(Beginning of DATASET EXTRACT)

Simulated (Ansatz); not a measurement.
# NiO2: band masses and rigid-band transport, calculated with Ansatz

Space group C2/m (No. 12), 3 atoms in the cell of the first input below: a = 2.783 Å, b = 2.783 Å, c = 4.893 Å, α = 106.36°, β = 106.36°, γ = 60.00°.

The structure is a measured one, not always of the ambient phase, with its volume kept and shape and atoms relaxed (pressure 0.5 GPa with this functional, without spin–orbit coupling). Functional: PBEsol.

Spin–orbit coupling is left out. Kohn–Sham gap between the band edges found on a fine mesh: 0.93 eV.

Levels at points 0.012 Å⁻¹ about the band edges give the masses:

(End of DATASET EXTRACT)

■ **ASSIGNED TASK**
Starting with the first line of the listing above and ending with the line that holds "Spin–orbit coupling is", return those lines exactly as written, both included.

■ **TASK ANSWER**
Simulated (Ansatz); not a measurement.
# NiO2: band masses and rigid-band transport, calculated with Ansatz

Space group C2/m (No. 12), 3 atoms in the cell of the first input below: a = 2.783 Å, b = 2.783 Å, c = 4.893 Å, α = 106.36°, β = 106.36°, γ = 60.00°.

The structure is a measured one, not always of the ambient phase, with its volume kept and shape and atoms relaxed (pressure 0.5 GPa with this functional, without spin–orbit coupling). Functional: PBEsol.

Spin–orbit coupling is left out. Kohn–Sham gap between the band edges found on a fine mesh: 0.93 eV.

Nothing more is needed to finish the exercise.